- **WORK ITEM**:
Print the first line of the material below and each line after it, exactly as written, ending with the line that contains "A first try".

- **EXERCISE DATA**:
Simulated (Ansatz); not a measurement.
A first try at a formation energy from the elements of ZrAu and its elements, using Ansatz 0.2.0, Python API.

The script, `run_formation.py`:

- **EXPECTED ANSWER**:
Simulated (Ansatz); not a measurement.
A first try at a formation energy from the elements of ZrAu and its elements, using Ansatz 0.2.0, Python API.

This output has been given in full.